● REQUIRED ACTION
Treat the line containing "The aim is a" as the last one, and return every line exactly from the first line of the material below up to it.

• • • • • • •

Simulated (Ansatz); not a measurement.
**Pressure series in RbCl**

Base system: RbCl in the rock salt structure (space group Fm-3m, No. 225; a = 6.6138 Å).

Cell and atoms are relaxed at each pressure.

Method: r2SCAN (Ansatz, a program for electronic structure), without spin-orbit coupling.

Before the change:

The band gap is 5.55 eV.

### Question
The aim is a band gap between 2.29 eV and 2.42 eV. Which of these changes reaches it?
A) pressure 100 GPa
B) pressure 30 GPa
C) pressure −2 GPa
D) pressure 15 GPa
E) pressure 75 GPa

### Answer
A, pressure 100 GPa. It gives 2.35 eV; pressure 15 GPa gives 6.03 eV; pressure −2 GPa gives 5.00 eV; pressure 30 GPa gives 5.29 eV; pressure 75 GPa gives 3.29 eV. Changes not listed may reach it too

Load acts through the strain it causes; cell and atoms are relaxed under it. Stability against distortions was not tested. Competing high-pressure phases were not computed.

• • • • • • •

● EXERCISE ANSWER
Simulated (Ansatz); not a measurement.
**Pressure series in RbCl**

Base system: RbCl in the rock salt structure (space group Fm-3m, No. 225; a = 6.6138 Å).

Cell and atoms are relaxed at each pressure.

Method: r2SCAN (Ansatz, a program for electronic structure), without spin-orbit coupling.

Before the change:

The band gap is 5.55 eV.

### Question
The aim is a band gap between 2.29 eV and 2.42 eV. Which of these changes reaches it?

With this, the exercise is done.